### Brief
Your task is to transcribe the material that follows, line by line and exactly.

### Data extract
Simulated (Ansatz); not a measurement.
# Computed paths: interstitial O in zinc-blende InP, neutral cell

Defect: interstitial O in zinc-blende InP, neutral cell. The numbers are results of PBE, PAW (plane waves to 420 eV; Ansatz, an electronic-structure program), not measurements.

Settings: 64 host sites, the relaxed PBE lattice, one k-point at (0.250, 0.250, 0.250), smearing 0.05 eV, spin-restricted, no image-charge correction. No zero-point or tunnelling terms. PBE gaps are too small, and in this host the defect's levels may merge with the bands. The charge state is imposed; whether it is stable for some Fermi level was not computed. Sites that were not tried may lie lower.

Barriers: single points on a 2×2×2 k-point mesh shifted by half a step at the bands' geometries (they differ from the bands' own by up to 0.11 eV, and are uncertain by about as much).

### Response
Simulated (Ansatz); not a measurement.
# Computed paths: interstitial O in zinc-blende InP, neutral cell

Defect: interstitial O in zinc-blende InP, neutral cell. The numbers are results of PBE, PAW (plane waves to 420 eV; Ansatz, an electronic-structure program), not measurements.

Settings: 64 host sites, the relaxed PBE lattice, one k-point at (0.250, 0.250, 0.250), smearing 0.05 eV, spin-restricted, no image-charge correction. No zero-point or tunnelling terms. PBE gaps are too small, and in this host the defect's levels may merge with the bands. The charge state is imposed; whether it is stable for some Fermi level was not computed. Sites that were not tried may lie lower.

Barriers: single points on a 2×2×2 k-point mesh shifted by half a step at the bands' geometries (they differ from the bands' own by up to 0.11 eV, and are uncertain by about as much).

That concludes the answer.